Activity: Return the records below word for word.

Supplied data:
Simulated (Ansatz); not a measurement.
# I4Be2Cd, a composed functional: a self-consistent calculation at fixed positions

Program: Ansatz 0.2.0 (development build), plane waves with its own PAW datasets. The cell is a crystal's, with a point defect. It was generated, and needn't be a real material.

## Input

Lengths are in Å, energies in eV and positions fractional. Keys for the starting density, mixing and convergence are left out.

Written solution:
Simulated (Ansatz); not a measurement.
# I4Be2Cd, a composed functional: a self-consistent calculation at fixed positions

Program: Ansatz 0.2.0 (development build), plane waves with its own PAW datasets. The cell is a crystal's, with a point defect. It was generated, and needn't be a real material.

## Input

Lengths are in Å, energies in eV and positions fractional. Keys for the starting density, mixing and convergence are left out.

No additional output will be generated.